**ACTIVITY:**
Starting at the line that holds "The structure of" and stopping at the line that holds "Summarise the run.", restate the records below word for word, with both of those lines included.

**GIVEN ENTRIES:**
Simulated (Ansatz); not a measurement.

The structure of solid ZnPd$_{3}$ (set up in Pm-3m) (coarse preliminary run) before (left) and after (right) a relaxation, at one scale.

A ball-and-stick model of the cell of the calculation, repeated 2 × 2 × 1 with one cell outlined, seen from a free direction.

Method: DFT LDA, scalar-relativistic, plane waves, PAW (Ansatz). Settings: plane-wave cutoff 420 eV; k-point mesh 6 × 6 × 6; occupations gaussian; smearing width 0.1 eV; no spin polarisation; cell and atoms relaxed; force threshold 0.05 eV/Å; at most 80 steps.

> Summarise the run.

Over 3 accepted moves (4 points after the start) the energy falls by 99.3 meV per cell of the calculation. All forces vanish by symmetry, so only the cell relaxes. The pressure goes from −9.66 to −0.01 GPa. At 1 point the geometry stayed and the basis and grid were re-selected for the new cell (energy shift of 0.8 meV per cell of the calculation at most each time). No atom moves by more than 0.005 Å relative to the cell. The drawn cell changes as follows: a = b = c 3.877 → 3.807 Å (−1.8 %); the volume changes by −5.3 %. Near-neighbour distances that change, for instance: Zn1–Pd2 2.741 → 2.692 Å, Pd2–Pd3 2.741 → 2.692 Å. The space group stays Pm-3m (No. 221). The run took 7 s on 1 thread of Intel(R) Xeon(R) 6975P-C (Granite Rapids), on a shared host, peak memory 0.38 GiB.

**EXERCISE RESPONSE:**
The structure of solid ZnPd$_{3}$ (set up in Pm-3m) (coarse preliminary run) before (left) and after (right) a relaxation, at one scale.

A ball-and-stick model of the cell of the calculation, repeated 2 × 2 × 1 with one cell outlined, seen from a free direction.

Method: DFT LDA, scalar-relativistic, plane waves, PAW (Ansatz). Settings: plane-wave cutoff 420 eV; k-point mesh 6 × 6 × 6; occupations gaussian; smearing width 0.1 eV; no spin polarisation; cell and atoms relaxed; force threshold 0.05 eV/Å; at most 80 steps.

> Summarise the run.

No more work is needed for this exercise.